Assigned task
Using the records below, repeat exactly the lines from the one holding "Give the values." through the one holding "limit | −76.4 | 0.0 |", both ends included, and no others.

Material provided
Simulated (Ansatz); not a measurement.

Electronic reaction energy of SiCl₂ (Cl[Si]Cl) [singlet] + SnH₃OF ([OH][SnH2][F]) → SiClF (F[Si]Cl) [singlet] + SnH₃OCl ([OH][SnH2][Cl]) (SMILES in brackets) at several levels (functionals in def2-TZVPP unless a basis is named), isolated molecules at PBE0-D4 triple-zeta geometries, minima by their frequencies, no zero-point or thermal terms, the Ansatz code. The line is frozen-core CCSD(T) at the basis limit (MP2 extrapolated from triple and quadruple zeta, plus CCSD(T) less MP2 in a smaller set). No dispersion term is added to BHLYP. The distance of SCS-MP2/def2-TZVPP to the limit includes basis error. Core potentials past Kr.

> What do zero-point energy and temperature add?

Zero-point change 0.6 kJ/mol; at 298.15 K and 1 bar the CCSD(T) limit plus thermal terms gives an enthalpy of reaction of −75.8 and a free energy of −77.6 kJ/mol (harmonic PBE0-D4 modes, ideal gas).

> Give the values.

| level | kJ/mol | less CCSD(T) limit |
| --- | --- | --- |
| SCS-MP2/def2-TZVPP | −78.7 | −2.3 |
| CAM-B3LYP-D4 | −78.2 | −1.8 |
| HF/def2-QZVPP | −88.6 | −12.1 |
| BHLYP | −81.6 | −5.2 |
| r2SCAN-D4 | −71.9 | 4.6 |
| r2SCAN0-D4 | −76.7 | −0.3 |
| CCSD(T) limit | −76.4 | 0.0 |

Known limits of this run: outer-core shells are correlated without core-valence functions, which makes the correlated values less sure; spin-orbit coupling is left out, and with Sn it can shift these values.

Exercise answer
> Give the values.

| level | kJ/mol | less CCSD(T) limit |
| --- | --- | --- |
| SCS-MP2/def2-TZVPP | −78.7 | −2.3 |
| CAM-B3LYP-D4 | −78.2 | −1.8 |
| HF/def2-QZVPP | −88.6 | −12.1 |
| BHLYP | −81.6 | −5.2 |
| r2SCAN-D4 | −71.9 | 4.6 |
| r2SCAN0-D4 | −76.7 | −0.3 |
| CCSD(T) limit | −76.4 | 0.0 |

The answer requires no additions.